- **ASSIGNMENT**:
Provide the data again exactly, including every line that follows.

Top of EXCERPTED DATA
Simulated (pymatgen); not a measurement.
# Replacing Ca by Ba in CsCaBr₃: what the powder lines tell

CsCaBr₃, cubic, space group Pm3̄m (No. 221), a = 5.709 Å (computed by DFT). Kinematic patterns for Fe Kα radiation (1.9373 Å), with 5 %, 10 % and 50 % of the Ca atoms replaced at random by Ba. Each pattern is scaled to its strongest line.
Bottom of EXCERPTED DATA

- **WRITTEN ANSWER**:
Simulated (pymatgen); not a measurement.
# Replacing Ca by Ba in CsCaBr₃: what the powder lines tell

CsCaBr₃, cubic, space group Pm3̄m (No. 221), a = 5.709 Å (computed by DFT). Kinematic patterns for Fe Kα radiation (1.9373 Å), with 5 %, 10 % and 50 % of the Ca atoms replaced at random by Ba. Each pattern is scaled to its strongest line.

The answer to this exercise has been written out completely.